• • •
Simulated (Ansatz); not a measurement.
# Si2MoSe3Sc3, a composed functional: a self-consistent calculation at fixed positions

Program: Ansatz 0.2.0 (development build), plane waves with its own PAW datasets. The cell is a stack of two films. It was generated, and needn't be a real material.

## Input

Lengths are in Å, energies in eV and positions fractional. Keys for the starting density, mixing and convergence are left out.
• • •

From the first line to the last, repeat the records exactly.

Simulated (Ansatz); not a measurement.
# Si2MoSe3Sc3, a composed functional: a self-consistent calculation at fixed positions

Program: Ansatz 0.2.0 (development build), plane waves with its own PAW datasets. The cell is a stack of two films. It was generated, and needn't be a real material.

## Input

Lengths are in Å, energies in eV and positions fractional. Keys for the starting density, mixing and convergence are left out.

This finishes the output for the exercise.